_Extracted entries_.
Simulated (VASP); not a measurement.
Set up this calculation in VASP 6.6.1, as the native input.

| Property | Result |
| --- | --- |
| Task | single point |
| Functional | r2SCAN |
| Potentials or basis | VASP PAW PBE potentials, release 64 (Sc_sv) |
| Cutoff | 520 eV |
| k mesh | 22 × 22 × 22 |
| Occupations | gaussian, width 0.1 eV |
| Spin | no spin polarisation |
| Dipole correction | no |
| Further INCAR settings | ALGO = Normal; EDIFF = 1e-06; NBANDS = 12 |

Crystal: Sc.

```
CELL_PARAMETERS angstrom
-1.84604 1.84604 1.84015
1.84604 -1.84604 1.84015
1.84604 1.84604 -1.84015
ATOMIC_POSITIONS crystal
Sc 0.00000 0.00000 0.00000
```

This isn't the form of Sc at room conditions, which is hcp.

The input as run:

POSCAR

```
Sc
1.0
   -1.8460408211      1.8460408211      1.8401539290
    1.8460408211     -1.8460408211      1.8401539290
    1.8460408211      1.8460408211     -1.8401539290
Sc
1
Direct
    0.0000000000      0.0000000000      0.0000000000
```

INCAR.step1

_Assignment_. Copy word for word the stretch of entries above from the line that has "Property | Result |" through the line that has "correction | no |", both ends included, and nothing outside it.

_Response_.
| Property | Result |
| --- | --- |
| Task | single point |
| Functional | r2SCAN |
| Potentials or basis | VASP PAW PBE potentials, release 64 (Sc_sv) |
| Cutoff | 520 eV |
| k mesh | 22 × 22 × 22 |
| Occupations | gaussian, width 0.1 eV |
| Spin | no spin polarisation |
| Dipole correction | no |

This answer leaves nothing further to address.